Dataset excerpts:
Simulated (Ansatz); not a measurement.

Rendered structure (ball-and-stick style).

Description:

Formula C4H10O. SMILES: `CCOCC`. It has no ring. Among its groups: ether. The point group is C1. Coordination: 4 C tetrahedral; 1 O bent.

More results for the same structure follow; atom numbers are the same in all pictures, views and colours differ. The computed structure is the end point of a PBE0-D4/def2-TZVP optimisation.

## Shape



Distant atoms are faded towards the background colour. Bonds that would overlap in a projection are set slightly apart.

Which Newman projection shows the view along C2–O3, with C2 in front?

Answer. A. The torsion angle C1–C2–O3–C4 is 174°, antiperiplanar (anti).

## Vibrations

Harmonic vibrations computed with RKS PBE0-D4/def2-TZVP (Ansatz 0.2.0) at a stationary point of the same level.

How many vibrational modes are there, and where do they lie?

Exercise: Each entry above should be retyped exactly, with nothing missed.

Problem solution:
Simulated (Ansatz); not a measurement.

Rendered structure (ball-and-stick style).

Description:

Formula C4H10O. SMILES: `CCOCC`. It has no ring. Among its groups: ether. The point group is C1. Coordination: 4 C tetrahedral; 1 O bent.

More results for the same structure follow; atom numbers are the same in all pictures, views and colours differ. The computed structure is the end point of a PBE0-D4/def2-TZVP optimisation.

## Shape



Distant atoms are faded towards the background colour. Bonds that would overlap in a projection are set slightly apart.

Which Newman projection shows the view along C2–O3, with C2 in front?

Answer. A. The torsion angle C1–C2–O3–C4 is 174°, antiperiplanar (anti).

## Vibrations

Harmonic vibrations computed with RKS PBE0-D4/def2-TZVP (Ansatz 0.2.0) at a stationary point of the same level.

How many vibrational modes are there, and where do they lie?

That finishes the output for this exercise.